= Beginning of Section =

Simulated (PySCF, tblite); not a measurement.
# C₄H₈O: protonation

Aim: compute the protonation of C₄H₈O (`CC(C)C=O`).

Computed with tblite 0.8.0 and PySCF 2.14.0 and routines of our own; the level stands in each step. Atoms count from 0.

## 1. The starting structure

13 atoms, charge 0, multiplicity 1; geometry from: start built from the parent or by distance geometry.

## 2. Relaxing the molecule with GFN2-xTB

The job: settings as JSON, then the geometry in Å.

= End of Section =

### WORK ITEM
Word for word, please print every line from the beginning of the records to the line bearing "## 2. Relaxing the molecule with GFN2-xTB", counting both ends and stopping there.

### REPLY
Simulated (PySCF, tblite); not a measurement.
# C₄H₈O: protonation

Aim: compute the protonation of C₄H₈O (`CC(C)C=O`).

Computed with tblite 0.8.0 and PySCF 2.14.0 and routines of our own; the level stands in each step. Atoms count from 0.

## 1. The starting structure

13 atoms, charge 0, multiplicity 1; geometry from: start built from the parent or by distance geometry.

## 2. Relaxing the molecule with GFN2-xTB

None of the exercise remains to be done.